..............................

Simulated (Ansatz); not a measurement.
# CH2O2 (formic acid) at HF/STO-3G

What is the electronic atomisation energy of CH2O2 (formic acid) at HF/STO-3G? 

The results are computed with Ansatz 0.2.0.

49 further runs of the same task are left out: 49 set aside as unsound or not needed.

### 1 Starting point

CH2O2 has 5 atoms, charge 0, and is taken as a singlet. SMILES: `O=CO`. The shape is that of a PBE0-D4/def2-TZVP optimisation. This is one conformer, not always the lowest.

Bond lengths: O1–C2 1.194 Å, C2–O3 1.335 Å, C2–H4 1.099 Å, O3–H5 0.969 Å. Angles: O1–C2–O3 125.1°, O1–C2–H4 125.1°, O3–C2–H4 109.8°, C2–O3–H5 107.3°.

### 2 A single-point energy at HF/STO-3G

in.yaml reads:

..............................

> _Required action_: The answer must restate all of the entries exactly.

> _Exercise response_:
Simulated (Ansatz); not a measurement.
# CH2O2 (formic acid) at HF/STO-3G

What is the electronic atomisation energy of CH2O2 (formic acid) at HF/STO-3G? 

The results are computed with Ansatz 0.2.0.

49 further runs of the same task are left out: 49 set aside as unsound or not needed.

### 1 Starting point

CH2O2 has 5 atoms, charge 0, and is taken as a singlet. SMILES: `O=CO`. The shape is that of a PBE0-D4/def2-TZVP optimisation. This is one conformer, not always the lowest.

Bond lengths: O1–C2 1.194 Å, C2–O3 1.335 Å, C2–H4 1.099 Å, O3–H5 0.969 Å. Angles: O1–C2–O3 125.1°, O1–C2–H4 125.1°, O3–C2–H4 109.8°, C2–O3–H5 107.3°.

### 2 A single-point energy at HF/STO-3G

in.yaml reads:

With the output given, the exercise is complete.